ACTIVITY
Line by line, transcribe the listing below exactly.

-------- ENTRIES SHOWN

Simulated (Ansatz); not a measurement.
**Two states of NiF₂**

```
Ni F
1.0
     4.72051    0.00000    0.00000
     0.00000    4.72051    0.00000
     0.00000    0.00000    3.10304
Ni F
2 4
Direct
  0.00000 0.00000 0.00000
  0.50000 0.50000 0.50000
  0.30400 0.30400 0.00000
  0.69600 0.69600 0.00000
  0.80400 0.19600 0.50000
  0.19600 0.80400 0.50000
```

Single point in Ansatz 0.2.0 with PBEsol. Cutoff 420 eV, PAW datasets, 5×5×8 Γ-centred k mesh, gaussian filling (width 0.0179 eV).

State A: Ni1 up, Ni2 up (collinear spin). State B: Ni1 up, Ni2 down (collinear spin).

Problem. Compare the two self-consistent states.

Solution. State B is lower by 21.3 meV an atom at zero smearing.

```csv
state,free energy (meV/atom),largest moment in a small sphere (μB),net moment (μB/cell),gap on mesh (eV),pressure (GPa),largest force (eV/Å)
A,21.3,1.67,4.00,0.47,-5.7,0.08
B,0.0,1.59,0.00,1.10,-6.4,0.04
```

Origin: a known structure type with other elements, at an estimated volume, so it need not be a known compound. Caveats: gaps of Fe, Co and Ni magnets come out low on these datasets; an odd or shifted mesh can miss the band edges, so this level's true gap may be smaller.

----------------

EXERCISE RESULT
Simulated (Ansatz); not a measurement.
**Two states of NiF₂**

```
Ni F
1.0
     4.72051    0.00000    0.00000
     0.00000    4.72051    0.00000
     0.00000    0.00000    3.10304
Ni F
2 4
Direct
  0.00000 0.00000 0.00000
  0.50000 0.50000 0.50000
  0.30400 0.30400 0.00000
  0.69600 0.69600 0.00000
  0.80400 0.19600 0.50000
  0.19600 0.80400 0.50000
```

Single point in Ansatz 0.2.0 with PBEsol. Cutoff 420 eV, PAW datasets, 5×5×8 Γ-centred k mesh, gaussian filling (width 0.0179 eV).

State A: Ni1 up, Ni2 up (collinear spin). State B: Ni1 up, Ni2 down (collinear spin).

Problem. Compare the two self-consistent states.

Solution. State B is lower by 21.3 meV an atom at zero smearing.

```csv
state,free energy (meV/atom),largest moment in a small sphere (μB),net moment (μB/cell),gap on mesh (eV),pressure (GPa),largest force (eV/Å)
A,21.3,1.67,4.00,0.47,-5.7,0.08
B,0.0,1.59,0.00,1.10,-6.4,0.04
```

Origin: a known structure type with other elements, at an estimated volume, so it need not be a known compound. Caveats: gaps of Fe, Co and Ni magnets come out low on these datasets; an odd or shifted mesh can miss the band edges, so this level's true gap may be smaller.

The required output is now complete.